**Assigned task:** Write out the records again, exactly, leaving none out.

**Source material:**
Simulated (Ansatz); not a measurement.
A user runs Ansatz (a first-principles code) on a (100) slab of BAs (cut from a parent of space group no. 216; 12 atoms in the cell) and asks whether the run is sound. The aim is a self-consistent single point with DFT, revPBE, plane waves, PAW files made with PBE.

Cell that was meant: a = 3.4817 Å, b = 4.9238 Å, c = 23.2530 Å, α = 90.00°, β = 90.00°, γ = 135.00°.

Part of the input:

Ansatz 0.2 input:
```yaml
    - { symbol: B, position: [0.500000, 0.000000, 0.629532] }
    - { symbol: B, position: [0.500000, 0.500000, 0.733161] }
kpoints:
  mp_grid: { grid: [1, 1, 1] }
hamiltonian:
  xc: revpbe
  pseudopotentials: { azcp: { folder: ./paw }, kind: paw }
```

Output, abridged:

**Task response:**
Simulated (Ansatz); not a measurement.
A user runs Ansatz (a first-principles code) on a (100) slab of BAs (cut from a parent of space group no. 216; 12 atoms in the cell) and asks whether the run is sound. The aim is a self-consistent single point with DFT, revPBE, plane waves, PAW files made with PBE.

Cell that was meant: a = 3.4817 Å, b = 4.9238 Å, c = 23.2530 Å, α = 90.00°, β = 90.00°, γ = 135.00°.

Part of the input:

Ansatz 0.2 input:
```yaml
    - { symbol: B, position: [0.500000, 0.000000, 0.629532] }
    - { symbol: B, position: [0.500000, 0.500000, 0.733161] }
kpoints:
  mp_grid: { grid: [1, 1, 1] }
hamiltonian:
  xc: revpbe
  pseudopotentials: { azcp: { folder: ./paw }, kind: paw }
```

Output, abridged:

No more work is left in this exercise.